### DATASET EXTRACT:
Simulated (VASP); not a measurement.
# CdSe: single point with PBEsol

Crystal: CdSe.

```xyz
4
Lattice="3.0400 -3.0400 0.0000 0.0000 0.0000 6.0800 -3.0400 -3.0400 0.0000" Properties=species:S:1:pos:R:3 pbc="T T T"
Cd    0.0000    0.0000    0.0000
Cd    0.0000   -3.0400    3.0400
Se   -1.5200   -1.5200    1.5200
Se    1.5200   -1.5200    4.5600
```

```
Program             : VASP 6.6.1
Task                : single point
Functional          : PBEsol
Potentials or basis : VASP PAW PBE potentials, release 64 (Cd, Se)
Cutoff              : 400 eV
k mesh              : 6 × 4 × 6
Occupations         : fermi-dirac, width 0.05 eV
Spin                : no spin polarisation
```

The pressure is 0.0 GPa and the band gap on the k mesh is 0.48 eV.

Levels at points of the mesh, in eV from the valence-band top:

### EXERCISE:
An exact transcription of the lines from the start of the listing through the line bearing "The pressure is" is the whole answer.

### ANSWER SPACE:
Simulated (VASP); not a measurement.
# CdSe: single point with PBEsol

Crystal: CdSe.

```xyz
4
Lattice="3.0400 -3.0400 0.0000 0.0000 0.0000 6.0800 -3.0400 -3.0400 0.0000" Properties=species:S:1:pos:R:3 pbc="T T T"
Cd    0.0000    0.0000    0.0000
Cd    0.0000   -3.0400    3.0400
Se   -1.5200   -1.5200    1.5200
Se    1.5200   -1.5200    4.5600
```

```
Program             : VASP 6.6.1
Task                : single point
Functional          : PBEsol
Potentials or basis : VASP PAW PBE potentials, release 64 (Cd, Se)
Cutoff              : 400 eV
k mesh              : 6 × 4 × 6
Occupations         : fermi-dirac, width 0.05 eV
Spin                : no spin polarisation
```

The pressure is 0.0 GPa and the band gap on the k mesh is 0.48 eV.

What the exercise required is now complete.